+===+

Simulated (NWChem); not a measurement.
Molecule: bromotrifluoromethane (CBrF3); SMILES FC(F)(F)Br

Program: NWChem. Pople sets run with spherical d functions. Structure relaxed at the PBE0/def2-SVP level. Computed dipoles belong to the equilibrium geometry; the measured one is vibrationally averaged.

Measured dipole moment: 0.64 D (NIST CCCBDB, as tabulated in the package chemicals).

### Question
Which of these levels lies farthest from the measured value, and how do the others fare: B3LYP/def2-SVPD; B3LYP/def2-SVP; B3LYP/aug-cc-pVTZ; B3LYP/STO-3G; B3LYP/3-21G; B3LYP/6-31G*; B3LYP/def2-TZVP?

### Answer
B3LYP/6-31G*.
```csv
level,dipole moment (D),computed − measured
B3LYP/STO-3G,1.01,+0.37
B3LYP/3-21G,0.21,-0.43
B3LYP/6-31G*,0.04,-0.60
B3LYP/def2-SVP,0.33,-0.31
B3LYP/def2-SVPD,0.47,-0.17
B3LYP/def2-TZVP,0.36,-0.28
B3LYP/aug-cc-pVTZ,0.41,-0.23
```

+===+

▸ **Work order**:
All lines from the beginning of the listing through the one with "### Question" are to be restated word for word, and only those.

▸ **Task result**:
Simulated (NWChem); not a measurement.
Molecule: bromotrifluoromethane (CBrF3); SMILES FC(F)(F)Br

Program: NWChem. Pople sets run with spherical d functions. Structure relaxed at the PBE0/def2-SVP level. Computed dipoles belong to the equilibrium geometry; the measured one is vibrationally averaged.

Measured dipole moment: 0.64 D (NIST CCCBDB, as tabulated in the package chemicals).

### Question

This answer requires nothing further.